REQUIRED ACTION:
Look through the data below for the line with "LaSi was relaxed", and transcribe it exactly together with each line after it up to and including the line with "Task: All La". Give nothing else.

------------
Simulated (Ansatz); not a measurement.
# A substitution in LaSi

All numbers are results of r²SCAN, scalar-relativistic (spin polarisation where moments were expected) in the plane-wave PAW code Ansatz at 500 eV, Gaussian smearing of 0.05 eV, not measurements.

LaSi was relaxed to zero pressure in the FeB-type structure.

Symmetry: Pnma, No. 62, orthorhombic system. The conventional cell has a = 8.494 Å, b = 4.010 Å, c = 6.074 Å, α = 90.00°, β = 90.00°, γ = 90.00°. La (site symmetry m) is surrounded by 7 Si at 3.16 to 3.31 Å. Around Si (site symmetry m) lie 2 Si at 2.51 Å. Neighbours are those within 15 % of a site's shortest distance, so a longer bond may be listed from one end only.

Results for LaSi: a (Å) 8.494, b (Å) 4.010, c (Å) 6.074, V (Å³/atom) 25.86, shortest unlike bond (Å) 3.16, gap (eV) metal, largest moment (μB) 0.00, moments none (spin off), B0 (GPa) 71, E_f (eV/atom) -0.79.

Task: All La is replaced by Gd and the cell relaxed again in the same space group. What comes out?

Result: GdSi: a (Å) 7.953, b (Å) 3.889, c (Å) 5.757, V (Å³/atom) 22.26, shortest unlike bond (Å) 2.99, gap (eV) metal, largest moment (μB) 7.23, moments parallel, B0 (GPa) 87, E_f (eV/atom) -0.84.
------------

TASK RESPONSE:
LaSi was relaxed to zero pressure in the FeB-type structure.

Symmetry: Pnma, No. 62, orthorhombic system. The conventional cell has a = 8.494 Å, b = 4.010 Å, c = 6.074 Å, α = 90.00°, β = 90.00°, γ = 90.00°. La (site symmetry m) is surrounded by 7 Si at 3.16 to 3.31 Å. Around Si (site symmetry m) lie 2 Si at 2.51 Å. Neighbours are those within 15 % of a site's shortest distance, so a longer bond may be listed from one end only.

Results for LaSi: a (Å) 8.494, b (Å) 4.010, c (Å) 6.074, V (Å³/atom) 25.86, shortest unlike bond (Å) 3.16, gap (eV) metal, largest moment (μB) 0.00, moments none (spin off), B0 (GPa) 71, E_f (eV/atom) -0.79.

Task: All La is replaced by Gd and the cell relaxed again in the same space group. What comes out?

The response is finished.